* [TASK ITEM]: Beginning at the top of the material, repeat each line exactly, and stop once the line with "Run 1: PBE, atoms" has been written.

** RECORD EXCERPTS follows **
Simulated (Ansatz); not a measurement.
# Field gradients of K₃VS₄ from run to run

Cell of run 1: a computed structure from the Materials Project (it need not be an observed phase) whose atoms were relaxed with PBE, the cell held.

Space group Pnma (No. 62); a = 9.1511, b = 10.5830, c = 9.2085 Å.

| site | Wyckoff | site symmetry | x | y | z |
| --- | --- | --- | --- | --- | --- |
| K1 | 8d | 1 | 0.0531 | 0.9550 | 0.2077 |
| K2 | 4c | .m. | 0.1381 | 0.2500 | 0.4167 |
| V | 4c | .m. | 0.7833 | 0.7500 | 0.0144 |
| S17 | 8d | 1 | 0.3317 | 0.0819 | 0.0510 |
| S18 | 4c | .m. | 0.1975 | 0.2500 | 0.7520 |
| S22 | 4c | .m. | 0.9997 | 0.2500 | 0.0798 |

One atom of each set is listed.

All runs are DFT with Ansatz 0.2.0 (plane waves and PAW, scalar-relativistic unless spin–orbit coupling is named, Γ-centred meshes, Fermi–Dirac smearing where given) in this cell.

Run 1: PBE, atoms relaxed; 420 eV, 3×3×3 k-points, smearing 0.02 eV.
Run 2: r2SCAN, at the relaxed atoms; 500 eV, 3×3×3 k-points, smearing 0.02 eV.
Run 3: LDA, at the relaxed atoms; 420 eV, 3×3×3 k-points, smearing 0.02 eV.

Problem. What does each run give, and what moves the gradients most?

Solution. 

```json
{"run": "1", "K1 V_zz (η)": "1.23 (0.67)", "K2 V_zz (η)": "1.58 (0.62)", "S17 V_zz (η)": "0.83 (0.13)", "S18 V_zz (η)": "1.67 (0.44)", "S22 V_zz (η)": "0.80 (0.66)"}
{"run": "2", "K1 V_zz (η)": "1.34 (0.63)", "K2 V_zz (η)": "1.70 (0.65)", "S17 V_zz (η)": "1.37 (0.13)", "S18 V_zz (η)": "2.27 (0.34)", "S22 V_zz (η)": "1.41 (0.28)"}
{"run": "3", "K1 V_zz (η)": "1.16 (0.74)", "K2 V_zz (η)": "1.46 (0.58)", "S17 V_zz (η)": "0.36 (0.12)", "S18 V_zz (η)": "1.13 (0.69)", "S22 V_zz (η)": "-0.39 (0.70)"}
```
** End of RECORD EXCERPTS **

* [WRITTEN ANSWER]:
Simulated (Ansatz); not a measurement.
# Field gradients of K₃VS₄ from run to run

Cell of run 1: a computed structure from the Materials Project (it need not be an observed phase) whose atoms were relaxed with PBE, the cell held.

Space group Pnma (No. 62); a = 9.1511, b = 10.5830, c = 9.2085 Å.

| site | Wyckoff | site symmetry | x | y | z |
| --- | --- | --- | --- | --- | --- |
| K1 | 8d | 1 | 0.0531 | 0.9550 | 0.2077 |
| K2 | 4c | .m. | 0.1381 | 0.2500 | 0.4167 |
| V | 4c | .m. | 0.7833 | 0.7500 | 0.0144 |
| S17 | 8d | 1 | 0.3317 | 0.0819 | 0.0510 |
| S18 | 4c | .m. | 0.1975 | 0.2500 | 0.7520 |
| S22 | 4c | .m. | 0.9997 | 0.2500 | 0.0798 |

One atom of each set is listed.

All runs are DFT with Ansatz 0.2.0 (plane waves and PAW, scalar-relativistic unless spin–orbit coupling is named, Γ-centred meshes, Fermi–Dirac smearing where given) in this cell.

Run 1: PBE, atoms relaxed; 420 eV, 3×3×3 k-points, smearing 0.02 eV.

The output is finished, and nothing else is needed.